━━━━━━━━━━

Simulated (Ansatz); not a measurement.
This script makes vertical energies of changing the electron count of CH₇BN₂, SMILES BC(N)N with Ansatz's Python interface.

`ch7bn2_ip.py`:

━━━━━━━━━━

_REQUIRED ACTION_:
Extract the first line above and each line after it up to and including the one with "This script makes", please, exactly and with nothing else.

_TASK OUTPUT_:
Simulated (Ansatz); not a measurement.
This script makes vertical energies of changing the electron count of CH₇BN₂, SMILES BC(N)N with Ansatz's Python interface.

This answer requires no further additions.